Task item: The expected answer is the set of lines in the data below between the line holding "A run of VASP 6.6.1 is set up as follows." and the line holding "Task: Predict the band gap on the k mesh.", inclusive, written out exactly.

####################

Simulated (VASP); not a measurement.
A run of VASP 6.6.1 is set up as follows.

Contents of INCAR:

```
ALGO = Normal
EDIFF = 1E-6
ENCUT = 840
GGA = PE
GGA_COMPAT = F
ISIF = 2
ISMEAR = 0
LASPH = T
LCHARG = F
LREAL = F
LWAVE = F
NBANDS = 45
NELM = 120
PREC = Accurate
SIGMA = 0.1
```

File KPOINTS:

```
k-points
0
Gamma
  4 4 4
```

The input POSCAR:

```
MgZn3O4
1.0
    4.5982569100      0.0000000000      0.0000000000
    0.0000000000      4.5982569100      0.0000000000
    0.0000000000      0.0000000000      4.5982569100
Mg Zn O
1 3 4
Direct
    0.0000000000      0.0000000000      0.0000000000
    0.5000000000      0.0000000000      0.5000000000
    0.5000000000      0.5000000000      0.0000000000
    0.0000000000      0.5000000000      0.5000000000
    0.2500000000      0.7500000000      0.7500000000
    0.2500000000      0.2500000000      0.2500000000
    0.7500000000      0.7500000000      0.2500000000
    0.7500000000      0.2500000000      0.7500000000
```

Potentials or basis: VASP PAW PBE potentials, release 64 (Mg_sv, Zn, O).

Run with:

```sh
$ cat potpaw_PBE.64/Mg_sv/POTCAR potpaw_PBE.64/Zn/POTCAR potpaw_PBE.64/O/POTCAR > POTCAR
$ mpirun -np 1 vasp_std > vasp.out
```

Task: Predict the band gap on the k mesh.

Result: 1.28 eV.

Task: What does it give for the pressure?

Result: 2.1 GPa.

####################

Answer box:
A run of VASP 6.6.1 is set up as follows.

Contents of INCAR:

```
ALGO = Normal
EDIFF = 1E-6
ENCUT = 840
GGA = PE
GGA_COMPAT = F
ISIF = 2
ISMEAR = 0
LASPH = T
LCHARG = F
LREAL = F
LWAVE = F
NBANDS = 45
NELM = 120
PREC = Accurate
SIGMA = 0.1
```

File KPOINTS:

```
k-points
0
Gamma
  4 4 4
```

The input POSCAR:

```
MgZn3O4
1.0
    4.5982569100      0.0000000000      0.0000000000
    0.0000000000      4.5982569100      0.0000000000
    0.0000000000      0.0000000000      4.5982569100
Mg Zn O
1 3 4
Direct
    0.0000000000      0.0000000000      0.0000000000
    0.5000000000      0.0000000000      0.5000000000
    0.5000000000      0.5000000000      0.0000000000
    0.0000000000      0.5000000000      0.5000000000
    0.2500000000      0.7500000000      0.7500000000
    0.2500000000      0.2500000000      0.2500000000
    0.7500000000      0.7500000000      0.2500000000
    0.7500000000      0.2500000000      0.7500000000
```

Potentials or basis: VASP PAW PBE potentials, release 64 (Mg_sv, Zn, O).

Run with:

```sh
$ cat potpaw_PBE.64/Mg_sv/POTCAR potpaw_PBE.64/Zn/POTCAR potpaw_PBE.64/O/POTCAR > POTCAR
$ mpirun -np 1 vasp_std > vasp.out
```

Task: Predict the band gap on the k mesh.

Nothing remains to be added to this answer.